== Material provided ==
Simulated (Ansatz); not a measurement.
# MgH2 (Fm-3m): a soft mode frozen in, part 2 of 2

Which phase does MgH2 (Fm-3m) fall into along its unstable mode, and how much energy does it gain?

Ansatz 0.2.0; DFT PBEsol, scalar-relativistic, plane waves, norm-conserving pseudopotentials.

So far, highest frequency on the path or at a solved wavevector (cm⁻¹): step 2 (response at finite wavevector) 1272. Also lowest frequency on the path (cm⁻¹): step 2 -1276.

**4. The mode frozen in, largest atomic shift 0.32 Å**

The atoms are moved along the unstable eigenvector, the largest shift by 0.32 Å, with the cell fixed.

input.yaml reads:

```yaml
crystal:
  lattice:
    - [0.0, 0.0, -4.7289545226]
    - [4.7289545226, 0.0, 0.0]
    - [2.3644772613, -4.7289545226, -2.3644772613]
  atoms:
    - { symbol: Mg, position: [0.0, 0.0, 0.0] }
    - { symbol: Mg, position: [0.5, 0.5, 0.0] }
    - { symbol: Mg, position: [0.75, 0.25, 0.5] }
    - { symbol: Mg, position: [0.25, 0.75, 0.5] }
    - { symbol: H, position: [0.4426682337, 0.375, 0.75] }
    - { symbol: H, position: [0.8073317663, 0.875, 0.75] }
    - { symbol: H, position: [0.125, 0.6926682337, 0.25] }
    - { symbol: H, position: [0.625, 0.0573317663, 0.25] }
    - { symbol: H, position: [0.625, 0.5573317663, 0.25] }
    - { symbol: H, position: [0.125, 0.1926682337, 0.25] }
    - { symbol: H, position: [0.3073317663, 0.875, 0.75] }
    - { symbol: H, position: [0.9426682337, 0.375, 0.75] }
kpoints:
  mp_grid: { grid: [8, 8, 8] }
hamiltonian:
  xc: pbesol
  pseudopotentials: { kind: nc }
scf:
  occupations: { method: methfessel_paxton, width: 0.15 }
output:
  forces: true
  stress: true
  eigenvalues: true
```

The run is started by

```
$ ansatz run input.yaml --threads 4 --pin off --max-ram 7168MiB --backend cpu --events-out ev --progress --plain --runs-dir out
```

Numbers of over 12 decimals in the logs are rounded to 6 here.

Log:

== Work instruction ==
From the listing above, the lines starting with the one that has "The atoms are" and running through the one that has "Numbers of over" should be copied exactly, ends included.

== Written reply ==
The atoms are moved along the unstable eigenvector, the largest shift by 0.32 Å, with the cell fixed.

input.yaml reads:

```yaml
crystal:
  lattice:
    - [0.0, 0.0, -4.7289545226]
    - [4.7289545226, 0.0, 0.0]
    - [2.3644772613, -4.7289545226, -2.3644772613]
  atoms:
    - { symbol: Mg, position: [0.0, 0.0, 0.0] }
    - { symbol: Mg, position: [0.5, 0.5, 0.0] }
    - { symbol: Mg, position: [0.75, 0.25, 0.5] }
    - { symbol: Mg, position: [0.25, 0.75, 0.5] }
    - { symbol: H, position: [0.4426682337, 0.375, 0.75] }
    - { symbol: H, position: [0.8073317663, 0.875, 0.75] }
    - { symbol: H, position: [0.125, 0.6926682337, 0.25] }
    - { symbol: H, position: [0.625, 0.0573317663, 0.25] }
    - { symbol: H, position: [0.625, 0.5573317663, 0.25] }
    - { symbol: H, position: [0.125, 0.1926682337, 0.25] }
    - { symbol: H, position: [0.3073317663, 0.875, 0.75] }
    - { symbol: H, position: [0.9426682337, 0.375, 0.75] }
kpoints:
  mp_grid: { grid: [8, 8, 8] }
hamiltonian:
  xc: pbesol
  pseudopotentials: { kind: nc }
scf:
  occupations: { method: methfessel_paxton, width: 0.15 }
output:
  forces: true
  stress: true
  eigenvalues: true
```

The run is started by

```
$ ansatz run input.yaml --threads 4 --pin off --max-ram 7168MiB --backend cpu --events-out ev --progress --plain --runs-dir out
```

Numbers of over 12 decimals in the logs are rounded to 6 here.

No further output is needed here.